- DATASET EXTRACT
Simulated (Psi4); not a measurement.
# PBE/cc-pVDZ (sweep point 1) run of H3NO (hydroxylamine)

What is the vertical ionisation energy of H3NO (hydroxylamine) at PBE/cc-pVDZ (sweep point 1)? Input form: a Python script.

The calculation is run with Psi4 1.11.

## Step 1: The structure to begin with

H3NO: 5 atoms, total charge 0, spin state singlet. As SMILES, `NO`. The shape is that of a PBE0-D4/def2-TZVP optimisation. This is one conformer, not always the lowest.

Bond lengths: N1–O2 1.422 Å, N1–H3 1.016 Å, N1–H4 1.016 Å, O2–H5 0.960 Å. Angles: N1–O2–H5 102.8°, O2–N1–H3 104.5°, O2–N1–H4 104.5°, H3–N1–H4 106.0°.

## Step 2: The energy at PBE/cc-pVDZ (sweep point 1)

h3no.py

- EXERCISE
Copy out the whole listing exactly.

- TASK RESPONSE
Simulated (Psi4); not a measurement.
# PBE/cc-pVDZ (sweep point 1) run of H3NO (hydroxylamine)

What is the vertical ionisation energy of H3NO (hydroxylamine) at PBE/cc-pVDZ (sweep point 1)? Input form: a Python script.

The calculation is run with Psi4 1.11.

## Step 1: The structure to begin with

H3NO: 5 atoms, total charge 0, spin state singlet. As SMILES, `NO`. The shape is that of a PBE0-D4/def2-TZVP optimisation. This is one conformer, not always the lowest.

Bond lengths: N1–O2 1.422 Å, N1–H3 1.016 Å, N1–H4 1.016 Å, O2–H5 0.960 Å. Angles: N1–O2–H5 102.8°, O2–N1–H3 104.5°, O2–N1–H4 104.5°, H3–N1–H4 106.0°.

## Step 2: The energy at PBE/cc-pVDZ (sweep point 1)

h3no.py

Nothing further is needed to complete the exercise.